(Activity):
Transcribe exactly each line of the entries, from the opening line to the line with "VASP 6.6.1, plane", with both of those lines included.

(Dataset entries):
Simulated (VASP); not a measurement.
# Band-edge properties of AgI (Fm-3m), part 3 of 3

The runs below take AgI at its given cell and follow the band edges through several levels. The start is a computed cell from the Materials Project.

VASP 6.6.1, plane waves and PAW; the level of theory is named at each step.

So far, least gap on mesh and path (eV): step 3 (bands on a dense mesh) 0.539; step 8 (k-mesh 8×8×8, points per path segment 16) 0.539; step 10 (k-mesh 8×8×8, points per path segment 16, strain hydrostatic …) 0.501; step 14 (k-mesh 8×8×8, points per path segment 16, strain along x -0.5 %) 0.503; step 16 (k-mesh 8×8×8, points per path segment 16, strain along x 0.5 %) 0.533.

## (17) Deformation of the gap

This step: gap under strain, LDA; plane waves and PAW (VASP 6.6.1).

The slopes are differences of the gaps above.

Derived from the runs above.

(Task solution):
Simulated (VASP); not a measurement.
# Band-edge properties of AgI (Fm-3m), part 3 of 3

The runs below take AgI at its given cell and follow the band edges through several levels. The start is a computed cell from the Materials Project.

VASP 6.6.1, plane waves and PAW; the level of theory is named at each step.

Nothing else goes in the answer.